_EXTRACTED MATERIAL_:
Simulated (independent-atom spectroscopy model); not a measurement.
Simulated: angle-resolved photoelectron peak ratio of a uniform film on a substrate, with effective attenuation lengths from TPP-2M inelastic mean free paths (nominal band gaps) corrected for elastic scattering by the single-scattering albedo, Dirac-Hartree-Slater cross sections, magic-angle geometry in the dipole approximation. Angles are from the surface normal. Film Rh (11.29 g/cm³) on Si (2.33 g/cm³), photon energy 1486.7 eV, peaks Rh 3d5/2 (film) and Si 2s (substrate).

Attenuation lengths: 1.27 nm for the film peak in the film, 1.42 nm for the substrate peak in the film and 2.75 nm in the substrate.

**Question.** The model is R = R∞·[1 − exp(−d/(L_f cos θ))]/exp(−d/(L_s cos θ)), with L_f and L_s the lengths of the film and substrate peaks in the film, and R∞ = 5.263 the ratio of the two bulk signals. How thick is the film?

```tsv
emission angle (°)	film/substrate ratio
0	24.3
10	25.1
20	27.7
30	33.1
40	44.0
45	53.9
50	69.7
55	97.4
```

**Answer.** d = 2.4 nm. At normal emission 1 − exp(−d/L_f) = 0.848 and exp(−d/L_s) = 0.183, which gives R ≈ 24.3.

_ASSIGNMENT_:
Reproduce word for word only the first line of the listing above and each line after it through the line with "Simulated: angle-resolved photoelectron".

_RESPONSE BOX_:
Simulated (independent-atom spectroscopy model); not a measurement.
Simulated: angle-resolved photoelectron peak ratio of a uniform film on a substrate, with effective attenuation lengths from TPP-2M inelastic mean free paths (nominal band gaps) corrected for elastic scattering by the single-scattering albedo, Dirac-Hartree-Slater cross sections, magic-angle geometry in the dipole approximation. Angles are from the surface normal. Film Rh (11.29 g/cm³) on Si (2.33 g/cm³), photon energy 1486.7 eV, peaks Rh 3d5/2 (film) and Si 2s (substrate).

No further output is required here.